================

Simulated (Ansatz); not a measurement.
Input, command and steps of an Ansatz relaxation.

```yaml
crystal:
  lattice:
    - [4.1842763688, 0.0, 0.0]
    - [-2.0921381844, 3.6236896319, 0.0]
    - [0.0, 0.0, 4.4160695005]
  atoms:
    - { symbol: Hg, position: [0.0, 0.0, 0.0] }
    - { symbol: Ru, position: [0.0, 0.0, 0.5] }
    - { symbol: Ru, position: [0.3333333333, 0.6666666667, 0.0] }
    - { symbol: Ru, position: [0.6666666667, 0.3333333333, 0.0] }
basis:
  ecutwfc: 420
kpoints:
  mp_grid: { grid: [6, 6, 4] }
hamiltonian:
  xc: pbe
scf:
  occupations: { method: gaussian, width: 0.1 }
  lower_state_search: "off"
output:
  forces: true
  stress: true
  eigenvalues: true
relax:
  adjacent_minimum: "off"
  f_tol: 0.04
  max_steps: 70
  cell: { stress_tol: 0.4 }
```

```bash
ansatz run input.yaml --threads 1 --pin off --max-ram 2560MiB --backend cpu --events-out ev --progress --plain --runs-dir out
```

================

Each line of the data must be set down again as it is.

▶ _YOUR RESPONSE_
Simulated (Ansatz); not a measurement.
Input, command and steps of an Ansatz relaxation.

```yaml
crystal:
  lattice:
    - [4.1842763688, 0.0, 0.0]
    - [-2.0921381844, 3.6236896319, 0.0]
    - [0.0, 0.0, 4.4160695005]
  atoms:
    - { symbol: Hg, position: [0.0, 0.0, 0.0] }
    - { symbol: Ru, position: [0.0, 0.0, 0.5] }
    - { symbol: Ru, position: [0.3333333333, 0.6666666667, 0.0] }
    - { symbol: Ru, position: [0.6666666667, 0.3333333333, 0.0] }
basis:
  ecutwfc: 420
kpoints:
  mp_grid: { grid: [6, 6, 4] }
hamiltonian:
  xc: pbe
scf:
  occupations: { method: gaussian, width: 0.1 }
  lower_state_search: "off"
output:
  forces: true
  stress: true
  eigenvalues: true
relax:
  adjacent_minimum: "off"
  f_tol: 0.04
  max_steps: 70
  cell: { stress_tol: 0.4 }
```

```bash
ansatz run input.yaml --threads 1 --pin off --max-ram 2560MiB --backend cpu --events-out ev --progress --plain --runs-dir out
```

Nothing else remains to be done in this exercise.